ACTIVITY ▸ Give back every line of the data below exactly.

____________________

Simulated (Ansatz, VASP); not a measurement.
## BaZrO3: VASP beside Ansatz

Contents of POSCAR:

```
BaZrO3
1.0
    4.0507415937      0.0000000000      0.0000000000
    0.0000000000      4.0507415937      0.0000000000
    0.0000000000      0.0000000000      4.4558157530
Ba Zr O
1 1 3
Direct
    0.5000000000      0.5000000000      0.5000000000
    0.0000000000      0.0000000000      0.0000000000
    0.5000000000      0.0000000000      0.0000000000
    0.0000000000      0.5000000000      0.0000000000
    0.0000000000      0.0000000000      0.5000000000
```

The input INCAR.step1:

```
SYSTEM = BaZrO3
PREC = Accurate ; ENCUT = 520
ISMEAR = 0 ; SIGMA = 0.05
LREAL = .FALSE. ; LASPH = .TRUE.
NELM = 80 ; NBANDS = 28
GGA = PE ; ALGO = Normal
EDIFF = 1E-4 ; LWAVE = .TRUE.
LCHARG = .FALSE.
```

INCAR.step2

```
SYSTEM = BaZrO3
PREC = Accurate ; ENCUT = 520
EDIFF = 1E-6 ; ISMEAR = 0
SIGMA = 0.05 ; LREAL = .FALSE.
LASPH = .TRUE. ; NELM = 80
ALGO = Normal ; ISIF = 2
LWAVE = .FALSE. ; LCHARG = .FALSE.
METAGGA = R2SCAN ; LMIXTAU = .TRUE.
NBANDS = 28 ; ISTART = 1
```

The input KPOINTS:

____________________

TASK SOLUTION ▸
Simulated (Ansatz, VASP); not a measurement.
## BaZrO3: VASP beside Ansatz

Contents of POSCAR:

```
BaZrO3
1.0
    4.0507415937      0.0000000000      0.0000000000
    0.0000000000      4.0507415937      0.0000000000
    0.0000000000      0.0000000000      4.4558157530
Ba Zr O
1 1 3
Direct
    0.5000000000      0.5000000000      0.5000000000
    0.0000000000      0.0000000000      0.0000000000
    0.5000000000      0.0000000000      0.0000000000
    0.0000000000      0.5000000000      0.0000000000
    0.0000000000      0.0000000000      0.5000000000
```

The input INCAR.step1:

```
SYSTEM = BaZrO3
PREC = Accurate ; ENCUT = 520
ISMEAR = 0 ; SIGMA = 0.05
LREAL = .FALSE. ; LASPH = .TRUE.
NELM = 80 ; NBANDS = 28
GGA = PE ; ALGO = Normal
EDIFF = 1E-4 ; LWAVE = .TRUE.
LCHARG = .FALSE.
```

INCAR.step2

```
SYSTEM = BaZrO3
PREC = Accurate ; ENCUT = 520
EDIFF = 1E-6 ; ISMEAR = 0
SIGMA = 0.05 ; LREAL = .FALSE.
LASPH = .TRUE. ; NELM = 80
ALGO = Normal ; ISIF = 2
LWAVE = .FALSE. ; LCHARG = .FALSE.
METAGGA = R2SCAN ; LMIXTAU = .TRUE.
NBANDS = 28 ; ISTART = 1
```

The input KPOINTS:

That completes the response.